Below is a set of entries; copy all of them exactly.

EXTRACTED MATERIAL START

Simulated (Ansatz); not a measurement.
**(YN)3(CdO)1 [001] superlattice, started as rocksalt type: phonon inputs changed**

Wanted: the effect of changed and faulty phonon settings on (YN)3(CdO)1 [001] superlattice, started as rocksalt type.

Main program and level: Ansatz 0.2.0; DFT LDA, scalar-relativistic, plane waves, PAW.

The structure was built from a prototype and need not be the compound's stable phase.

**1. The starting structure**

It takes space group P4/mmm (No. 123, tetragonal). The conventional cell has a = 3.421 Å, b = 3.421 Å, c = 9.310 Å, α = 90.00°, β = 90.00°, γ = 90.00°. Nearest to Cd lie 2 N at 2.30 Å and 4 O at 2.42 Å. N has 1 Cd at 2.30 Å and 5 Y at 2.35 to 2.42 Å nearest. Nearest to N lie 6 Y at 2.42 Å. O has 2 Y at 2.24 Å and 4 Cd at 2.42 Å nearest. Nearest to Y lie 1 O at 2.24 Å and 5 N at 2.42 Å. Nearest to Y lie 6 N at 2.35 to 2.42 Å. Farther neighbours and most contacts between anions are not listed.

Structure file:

EXTRACTED MATERIAL END

→ **ANSWER BOX**:
Simulated (Ansatz); not a measurement.
**(YN)3(CdO)1 [001] superlattice, started as rocksalt type: phonon inputs changed**

Wanted: the effect of changed and faulty phonon settings on (YN)3(CdO)1 [001] superlattice, started as rocksalt type.

Main program and level: Ansatz 0.2.0; DFT LDA, scalar-relativistic, plane waves, PAW.

The structure was built from a prototype and need not be the compound's stable phase.

**1. The starting structure**

It takes space group P4/mmm (No. 123, tetragonal). The conventional cell has a = 3.421 Å, b = 3.421 Å, c = 9.310 Å, α = 90.00°, β = 90.00°, γ = 90.00°. Nearest to Cd lie 2 N at 2.30 Å and 4 O at 2.42 Å. N has 1 Cd at 2.30 Å and 5 Y at 2.35 to 2.42 Å nearest. Nearest to N lie 6 Y at 2.42 Å. O has 2 Y at 2.24 Å and 4 Cd at 2.42 Å nearest. Nearest to Y lie 1 O at 2.24 Å and 5 N at 2.42 Å. Nearest to Y lie 6 N at 2.35 to 2.42 Å. Farther neighbours and most contacts between anions are not listed.

Structure file:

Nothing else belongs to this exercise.